-- LISTED RECORDS --
____________
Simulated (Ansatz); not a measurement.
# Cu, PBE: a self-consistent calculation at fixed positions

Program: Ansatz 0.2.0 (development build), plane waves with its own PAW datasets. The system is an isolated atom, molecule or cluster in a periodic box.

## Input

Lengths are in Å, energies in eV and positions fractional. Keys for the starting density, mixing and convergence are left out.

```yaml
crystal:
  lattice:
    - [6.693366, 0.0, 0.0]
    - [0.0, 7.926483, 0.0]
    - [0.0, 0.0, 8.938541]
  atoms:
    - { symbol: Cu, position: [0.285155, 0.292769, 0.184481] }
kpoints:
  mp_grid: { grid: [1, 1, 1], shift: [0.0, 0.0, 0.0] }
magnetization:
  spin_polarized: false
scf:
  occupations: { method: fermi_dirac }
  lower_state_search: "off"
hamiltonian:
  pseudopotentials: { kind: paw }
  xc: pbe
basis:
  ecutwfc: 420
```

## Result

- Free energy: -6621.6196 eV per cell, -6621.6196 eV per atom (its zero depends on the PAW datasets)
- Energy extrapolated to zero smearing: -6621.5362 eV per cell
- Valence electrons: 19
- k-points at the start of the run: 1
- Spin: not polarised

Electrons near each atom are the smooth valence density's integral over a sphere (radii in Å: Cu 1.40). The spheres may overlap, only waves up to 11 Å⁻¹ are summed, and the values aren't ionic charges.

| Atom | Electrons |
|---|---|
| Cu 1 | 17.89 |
____________

-- REQUIREMENT --
Write down all of the listing exactly.

-- RESPONSE --
Simulated (Ansatz); not a measurement.
# Cu, PBE: a self-consistent calculation at fixed positions

Program: Ansatz 0.2.0 (development build), plane waves with its own PAW datasets. The system is an isolated atom, molecule or cluster in a periodic box.

## Input

Lengths are in Å, energies in eV and positions fractional. Keys for the starting density, mixing and convergence are left out.

```yaml
crystal:
  lattice:
    - [6.693366, 0.0, 0.0]
    - [0.0, 7.926483, 0.0]
    - [0.0, 0.0, 8.938541]
  atoms:
    - { symbol: Cu, position: [0.285155, 0.292769, 0.184481] }
kpoints:
  mp_grid: { grid: [1, 1, 1], shift: [0.0, 0.0, 0.0] }
magnetization:
  spin_polarized: false
scf:
  occupations: { method: fermi_dirac }
  lower_state_search: "off"
hamiltonian:
  pseudopotentials: { kind: paw }
  xc: pbe
basis:
  ecutwfc: 420
```

## Result

- Free energy: -6621.6196 eV per cell, -6621.6196 eV per atom (its zero depends on the PAW datasets)
- Energy extrapolated to zero smearing: -6621.5362 eV per cell
- Valence electrons: 19
- k-points at the start of the run: 1
- Spin: not polarised

Electrons near each atom are the smooth valence density's integral over a sphere (radii in Å: Cu 1.40). The spheres may overlap, only waves up to 11 Å⁻¹ are summed, and the values aren't ionic charges.

| Atom | Electrons |
|---|---|
| Cu 1 | 17.89 |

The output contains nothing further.